***** Listed entries *****
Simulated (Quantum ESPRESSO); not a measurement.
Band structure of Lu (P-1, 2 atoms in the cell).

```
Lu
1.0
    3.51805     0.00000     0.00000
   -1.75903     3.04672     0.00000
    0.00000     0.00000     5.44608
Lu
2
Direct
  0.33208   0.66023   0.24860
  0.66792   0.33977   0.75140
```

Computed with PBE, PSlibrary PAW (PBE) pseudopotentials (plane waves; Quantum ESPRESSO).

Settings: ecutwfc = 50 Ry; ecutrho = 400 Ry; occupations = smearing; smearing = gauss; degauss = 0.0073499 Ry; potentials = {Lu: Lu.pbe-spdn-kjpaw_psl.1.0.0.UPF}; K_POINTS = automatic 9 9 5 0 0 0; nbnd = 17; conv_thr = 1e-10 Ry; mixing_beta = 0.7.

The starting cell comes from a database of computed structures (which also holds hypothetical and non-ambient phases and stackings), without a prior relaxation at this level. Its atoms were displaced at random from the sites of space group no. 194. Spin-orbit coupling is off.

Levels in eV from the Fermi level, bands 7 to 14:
*****

Exercise: Every record above has to appear again, word for word.

Response:
Simulated (Quantum ESPRESSO); not a measurement.
Band structure of Lu (P-1, 2 atoms in the cell).

```
Lu
1.0
    3.51805     0.00000     0.00000
   -1.75903     3.04672     0.00000
    0.00000     0.00000     5.44608
Lu
2
Direct
  0.33208   0.66023   0.24860
  0.66792   0.33977   0.75140
```

Computed with PBE, PSlibrary PAW (PBE) pseudopotentials (plane waves; Quantum ESPRESSO).

Settings: ecutwfc = 50 Ry; ecutrho = 400 Ry; occupations = smearing; smearing = gauss; degauss = 0.0073499 Ry; potentials = {Lu: Lu.pbe-spdn-kjpaw_psl.1.0.0.UPF}; K_POINTS = automatic 9 9 5 0 0 0; nbnd = 17; conv_thr = 1e-10 Ry; mixing_beta = 0.7.

The starting cell comes from a database of computed structures (which also holds hypothetical and non-ambient phases and stackings), without a prior relaxation at this level. Its atoms were displaced at random from the sites of space group no. 194. Spin-orbit coupling is off.

Levels in eV from the Fermi level, bands 7 to 14:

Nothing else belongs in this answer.